▸ DATA FOR ANALYSIS:
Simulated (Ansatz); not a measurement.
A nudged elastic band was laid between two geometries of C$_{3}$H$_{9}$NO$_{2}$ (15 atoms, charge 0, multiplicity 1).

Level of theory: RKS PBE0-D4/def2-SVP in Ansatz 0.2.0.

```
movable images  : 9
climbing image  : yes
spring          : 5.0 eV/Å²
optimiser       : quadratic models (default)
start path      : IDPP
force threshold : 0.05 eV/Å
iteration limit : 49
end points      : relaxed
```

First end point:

▸ ACTION ITEM:
Each line of the data is to be transcribed exactly.

▸ EXERCISE ANSWER:
Simulated (Ansatz); not a measurement.
A nudged elastic band was laid between two geometries of C$_{3}$H$_{9}$NO$_{2}$ (15 atoms, charge 0, multiplicity 1).

Level of theory: RKS PBE0-D4/def2-SVP in Ansatz 0.2.0.

```
movable images  : 9
climbing image  : yes
spring          : 5.0 eV/Å²
optimiser       : quadratic models (default)
start path      : IDPP
force threshold : 0.05 eV/Å
iteration limit : 49
end points      : relaxed
```

First end point:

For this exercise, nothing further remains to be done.